From the first line of the data below, repeat each line exactly until you reach the line with "Values marked by"; include that line too.

** Opening MATERIAL PROVIDED block **
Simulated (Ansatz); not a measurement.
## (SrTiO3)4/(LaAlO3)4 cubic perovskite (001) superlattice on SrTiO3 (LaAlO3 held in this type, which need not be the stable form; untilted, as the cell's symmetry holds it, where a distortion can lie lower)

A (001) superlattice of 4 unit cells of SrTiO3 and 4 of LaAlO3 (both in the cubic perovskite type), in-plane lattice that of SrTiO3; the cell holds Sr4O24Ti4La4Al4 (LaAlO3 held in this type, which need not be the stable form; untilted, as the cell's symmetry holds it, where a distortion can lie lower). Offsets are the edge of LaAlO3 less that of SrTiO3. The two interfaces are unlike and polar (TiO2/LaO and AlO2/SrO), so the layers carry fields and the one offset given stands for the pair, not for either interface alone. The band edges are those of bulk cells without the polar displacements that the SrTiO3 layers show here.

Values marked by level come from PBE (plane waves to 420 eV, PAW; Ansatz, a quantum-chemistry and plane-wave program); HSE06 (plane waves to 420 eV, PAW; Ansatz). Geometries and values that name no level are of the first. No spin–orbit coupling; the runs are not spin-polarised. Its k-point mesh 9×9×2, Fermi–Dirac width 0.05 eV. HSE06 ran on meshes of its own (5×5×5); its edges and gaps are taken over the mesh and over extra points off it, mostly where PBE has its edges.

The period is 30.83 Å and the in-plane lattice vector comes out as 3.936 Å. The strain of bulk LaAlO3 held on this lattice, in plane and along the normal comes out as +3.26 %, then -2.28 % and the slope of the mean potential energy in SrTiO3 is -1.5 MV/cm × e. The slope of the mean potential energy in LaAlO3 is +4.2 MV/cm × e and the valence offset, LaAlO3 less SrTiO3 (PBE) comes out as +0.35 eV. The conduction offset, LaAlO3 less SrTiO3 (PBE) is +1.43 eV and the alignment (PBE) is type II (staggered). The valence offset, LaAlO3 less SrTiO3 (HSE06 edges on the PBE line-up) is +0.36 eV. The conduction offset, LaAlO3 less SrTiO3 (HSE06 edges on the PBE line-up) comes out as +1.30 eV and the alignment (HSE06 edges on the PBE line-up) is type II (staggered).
** Closing MATERIAL PROVIDED block **

**WRITTEN SOLUTION**
Simulated (Ansatz); not a measurement.
## (SrTiO3)4/(LaAlO3)4 cubic perovskite (001) superlattice on SrTiO3 (LaAlO3 held in this type, which need not be the stable form; untilted, as the cell's symmetry holds it, where a distortion can lie lower)

A (001) superlattice of 4 unit cells of SrTiO3 and 4 of LaAlO3 (both in the cubic perovskite type), in-plane lattice that of SrTiO3; the cell holds Sr4O24Ti4La4Al4 (LaAlO3 held in this type, which need not be the stable form; untilted, as the cell's symmetry holds it, where a distortion can lie lower). Offsets are the edge of LaAlO3 less that of SrTiO3. The two interfaces are unlike and polar (TiO2/LaO and AlO2/SrO), so the layers carry fields and the one offset given stands for the pair, not for either interface alone. The band edges are those of bulk cells without the polar displacements that the SrTiO3 layers show here.

Values marked by level come from PBE (plane waves to 420 eV, PAW; Ansatz, a quantum-chemistry and plane-wave program); HSE06 (plane waves to 420 eV, PAW; Ansatz). Geometries and values that name no level are of the first. No spin–orbit coupling; the runs are not spin-polarised. Its k-point mesh 9×9×2, Fermi–Dirac width 0.05 eV. HSE06 ran on meshes of its own (5×5×5); its edges and gaps are taken over the mesh and over extra points off it, mostly where PBE has its edges.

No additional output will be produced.